————
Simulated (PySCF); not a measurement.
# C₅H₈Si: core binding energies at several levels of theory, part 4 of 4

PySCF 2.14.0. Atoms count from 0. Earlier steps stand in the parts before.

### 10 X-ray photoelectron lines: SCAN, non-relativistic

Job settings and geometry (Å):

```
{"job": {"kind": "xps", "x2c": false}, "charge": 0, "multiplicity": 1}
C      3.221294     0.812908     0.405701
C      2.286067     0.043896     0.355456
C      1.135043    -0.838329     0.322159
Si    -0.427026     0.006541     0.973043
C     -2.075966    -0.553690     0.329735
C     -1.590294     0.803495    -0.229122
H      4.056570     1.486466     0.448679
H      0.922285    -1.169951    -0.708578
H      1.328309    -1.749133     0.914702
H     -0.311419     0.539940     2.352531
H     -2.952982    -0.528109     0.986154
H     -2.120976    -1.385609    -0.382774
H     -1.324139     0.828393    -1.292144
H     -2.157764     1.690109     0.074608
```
————

- [Action item] Would you transcribe the data above exactly as it stands?

- [Task solution]
Simulated (PySCF); not a measurement.
# C₅H₈Si: core binding energies at several levels of theory, part 4 of 4

PySCF 2.14.0. Atoms count from 0. Earlier steps stand in the parts before.

### 10 X-ray photoelectron lines: SCAN, non-relativistic

Job settings and geometry (Å):

```
{"job": {"kind": "xps", "x2c": false}, "charge": 0, "multiplicity": 1}
C      3.221294     0.812908     0.405701
C      2.286067     0.043896     0.355456
C      1.135043    -0.838329     0.322159
Si    -0.427026     0.006541     0.973043
C     -2.075966    -0.553690     0.329735
C     -1.590294     0.803495    -0.229122
H      4.056570     1.486466     0.448679
H      0.922285    -1.169951    -0.708578
H      1.328309    -1.749133     0.914702
H     -0.311419     0.539940     2.352531
H     -2.952982    -0.528109     0.986154
H     -2.120976    -1.385609    -0.382774
H     -1.324139     0.828393    -1.292144
H     -2.157764     1.690109     0.074608
```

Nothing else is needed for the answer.